WORK REQUEST ▸ All of the data is to be set down again without alteration.

>>>>
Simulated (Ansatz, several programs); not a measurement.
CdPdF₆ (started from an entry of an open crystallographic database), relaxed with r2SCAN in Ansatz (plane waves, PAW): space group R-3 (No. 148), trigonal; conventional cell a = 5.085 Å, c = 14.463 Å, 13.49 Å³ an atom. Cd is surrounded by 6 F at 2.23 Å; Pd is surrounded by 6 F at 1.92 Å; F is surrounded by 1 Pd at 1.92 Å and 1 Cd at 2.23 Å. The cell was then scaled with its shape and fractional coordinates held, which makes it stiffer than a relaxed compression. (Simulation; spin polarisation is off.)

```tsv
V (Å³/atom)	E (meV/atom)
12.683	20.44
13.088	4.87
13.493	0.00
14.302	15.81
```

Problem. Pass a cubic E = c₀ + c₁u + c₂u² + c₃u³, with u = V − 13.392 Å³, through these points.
<<<<

TASK RESPONSE ▸
Simulated (Ansatz, several programs); not a measurement.
CdPdF₆ (started from an entry of an open crystallographic database), relaxed with r2SCAN in Ansatz (plane waves, PAW): space group R-3 (No. 148), trigonal; conventional cell a = 5.085 Å, c = 14.463 Å, 13.49 Å³ an atom. Cd is surrounded by 6 F at 2.23 Å; Pd is surrounded by 6 F at 1.92 Å; F is surrounded by 1 Pd at 1.92 Å and 1 Cd at 2.23 Å. The cell was then scaled with its shape and fractional coordinates held, which makes it stiffer than a relaxed compression. (Simulation; spin polarisation is off.)

```tsv
V (Å³/atom)	E (meV/atom)
12.683	20.44
13.088	4.87
13.493	0.00
14.302	15.81
```

Problem. Pass a cubic E = c₀ + c₁u + c₂u² + c₃u³, with u = V − 13.392 Å³, through these points.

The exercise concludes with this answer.